- Assignment -
Exactly reproduce each record listed below.

BEGIN

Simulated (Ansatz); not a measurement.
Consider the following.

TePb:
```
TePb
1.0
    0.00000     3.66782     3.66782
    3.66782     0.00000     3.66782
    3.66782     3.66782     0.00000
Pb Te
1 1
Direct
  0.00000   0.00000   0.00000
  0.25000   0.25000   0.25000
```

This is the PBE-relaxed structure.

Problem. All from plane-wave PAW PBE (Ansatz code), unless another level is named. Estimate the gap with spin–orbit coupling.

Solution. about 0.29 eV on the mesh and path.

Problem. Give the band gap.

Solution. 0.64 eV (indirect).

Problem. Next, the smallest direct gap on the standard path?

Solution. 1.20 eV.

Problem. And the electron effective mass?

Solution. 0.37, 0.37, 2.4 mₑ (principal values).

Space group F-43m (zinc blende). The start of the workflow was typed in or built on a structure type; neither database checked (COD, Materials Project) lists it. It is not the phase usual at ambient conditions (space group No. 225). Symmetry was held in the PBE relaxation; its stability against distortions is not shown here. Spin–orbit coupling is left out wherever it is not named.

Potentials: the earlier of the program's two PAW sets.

END

- Problem solution -
Simulated (Ansatz); not a measurement.
Consider the following.

TePb:
```
TePb
1.0
    0.00000     3.66782     3.66782
    3.66782     0.00000     3.66782
    3.66782     3.66782     0.00000
Pb Te
1 1
Direct
  0.00000   0.00000   0.00000
  0.25000   0.25000   0.25000
```

This is the PBE-relaxed structure.

Problem. All from plane-wave PAW PBE (Ansatz code), unless another level is named. Estimate the gap with spin–orbit coupling.

Solution. about 0.29 eV on the mesh and path.

Problem. Give the band gap.

Solution. 0.64 eV (indirect).

Problem. Next, the smallest direct gap on the standard path?

Solution. 1.20 eV.

Problem. And the electron effective mass?

Solution. 0.37, 0.37, 2.4 mₑ (principal values).

Space group F-43m (zinc blende). The start of the workflow was typed in or built on a structure type; neither database checked (COD, Materials Project) lists it. It is not the phase usual at ambient conditions (space group No. 225). Symmetry was held in the PBE relaxation; its stability against distortions is not shown here. Spin–orbit coupling is left out wherever it is not named.

Potentials: the earlier of the program's two PAW sets.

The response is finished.